***** EXTRACTED RECORDS *****
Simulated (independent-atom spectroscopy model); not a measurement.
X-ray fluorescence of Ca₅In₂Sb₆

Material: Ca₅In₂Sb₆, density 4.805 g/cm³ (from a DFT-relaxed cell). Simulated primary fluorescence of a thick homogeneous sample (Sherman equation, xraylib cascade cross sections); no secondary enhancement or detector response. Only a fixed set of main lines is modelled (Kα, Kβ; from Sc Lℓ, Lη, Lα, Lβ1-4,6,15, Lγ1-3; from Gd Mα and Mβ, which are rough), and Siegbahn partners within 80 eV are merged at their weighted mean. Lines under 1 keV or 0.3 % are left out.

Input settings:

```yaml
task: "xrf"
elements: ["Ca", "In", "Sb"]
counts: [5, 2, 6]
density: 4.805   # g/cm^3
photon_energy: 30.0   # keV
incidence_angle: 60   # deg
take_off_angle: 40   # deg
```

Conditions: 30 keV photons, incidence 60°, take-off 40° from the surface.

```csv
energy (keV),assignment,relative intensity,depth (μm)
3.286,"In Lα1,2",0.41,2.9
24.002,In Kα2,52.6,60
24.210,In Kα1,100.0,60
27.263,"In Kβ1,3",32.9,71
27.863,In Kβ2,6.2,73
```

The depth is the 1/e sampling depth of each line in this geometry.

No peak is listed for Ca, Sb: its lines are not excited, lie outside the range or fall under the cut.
*****

→ WORK REQUEST: If a line falls between the first line of the data above and the line holding "X-ray fluorescence of Ca₅In₂Sb₆", inclusive, retype it exactly; retype no other line.

→ WRITTEN RESPONSE:
Simulated (independent-atom spectroscopy model); not a measurement.
X-ray fluorescence of Ca₅In₂Sb₆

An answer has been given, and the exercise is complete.